[Input data]
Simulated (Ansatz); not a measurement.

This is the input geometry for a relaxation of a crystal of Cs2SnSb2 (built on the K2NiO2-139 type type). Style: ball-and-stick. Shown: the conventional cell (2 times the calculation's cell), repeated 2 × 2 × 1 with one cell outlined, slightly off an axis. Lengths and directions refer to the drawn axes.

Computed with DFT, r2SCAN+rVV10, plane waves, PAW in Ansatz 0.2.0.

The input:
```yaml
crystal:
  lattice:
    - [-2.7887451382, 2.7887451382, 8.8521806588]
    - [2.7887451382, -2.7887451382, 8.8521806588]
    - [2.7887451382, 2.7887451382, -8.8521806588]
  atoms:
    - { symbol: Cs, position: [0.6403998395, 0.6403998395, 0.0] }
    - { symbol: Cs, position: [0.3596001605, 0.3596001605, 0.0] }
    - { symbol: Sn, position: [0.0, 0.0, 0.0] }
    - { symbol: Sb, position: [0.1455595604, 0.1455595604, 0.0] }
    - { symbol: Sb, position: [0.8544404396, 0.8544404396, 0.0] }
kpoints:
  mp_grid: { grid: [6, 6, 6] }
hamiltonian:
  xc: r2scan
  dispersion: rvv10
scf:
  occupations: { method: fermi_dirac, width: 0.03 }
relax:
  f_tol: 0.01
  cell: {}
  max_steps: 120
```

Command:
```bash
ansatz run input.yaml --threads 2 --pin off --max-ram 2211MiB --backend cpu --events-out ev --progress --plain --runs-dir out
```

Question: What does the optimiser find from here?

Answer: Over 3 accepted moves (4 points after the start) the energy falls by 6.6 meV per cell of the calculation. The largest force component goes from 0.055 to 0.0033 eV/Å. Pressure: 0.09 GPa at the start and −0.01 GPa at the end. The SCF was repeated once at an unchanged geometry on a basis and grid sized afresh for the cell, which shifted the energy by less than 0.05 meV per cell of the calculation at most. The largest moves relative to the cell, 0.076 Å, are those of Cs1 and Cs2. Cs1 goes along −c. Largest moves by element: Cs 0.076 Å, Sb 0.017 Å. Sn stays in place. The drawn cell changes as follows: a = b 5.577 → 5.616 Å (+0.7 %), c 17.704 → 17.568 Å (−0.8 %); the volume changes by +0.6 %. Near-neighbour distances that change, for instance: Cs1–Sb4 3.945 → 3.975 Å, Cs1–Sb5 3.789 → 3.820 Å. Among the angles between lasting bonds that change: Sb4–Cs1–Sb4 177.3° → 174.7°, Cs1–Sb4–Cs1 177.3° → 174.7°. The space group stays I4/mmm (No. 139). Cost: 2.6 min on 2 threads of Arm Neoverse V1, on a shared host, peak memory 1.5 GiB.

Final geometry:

[Work instruction] Would you copy, unchanged, the stretch of the records above that begins at the line containing "Question: What does" and ends at the line containing "Answer: Over 3", and only that?

[Problem solution]
Question: What does the optimiser find from here?

Answer: Over 3 accepted moves (4 points after the start) the energy falls by 6.6 meV per cell of the calculation. The largest force component goes from 0.055 to 0.0033 eV/Å. Pressure: 0.09 GPa at the start and −0.01 GPa at the end. The SCF was repeated once at an unchanged geometry on a basis and grid sized afresh for the cell, which shifted the energy by less than 0.05 meV per cell of the calculation at most. The largest moves relative to the cell, 0.076 Å, are those of Cs1 and Cs2. Cs1 goes along −c. Largest moves by element: Cs 0.076 Å, Sb 0.017 Å. Sn stays in place. The drawn cell changes as follows: a = b 5.577 → 5.616 Å (+0.7 %), c 17.704 → 17.568 Å (−0.8 %); the volume changes by +0.6 %. Near-neighbour distances that change, for instance: Cs1–Sb4 3.945 → 3.975 Å, Cs1–Sb5 3.789 → 3.820 Å. Among the angles between lasting bonds that change: Sb4–Cs1–Sb4 177.3° → 174.7°, Cs1–Sb4–Cs1 177.3° → 174.7°. The space group stays I4/mmm (No. 139). Cost: 2.6 min on 2 threads of Arm Neoverse V1, on a shared host, peak memory 1.5 GiB.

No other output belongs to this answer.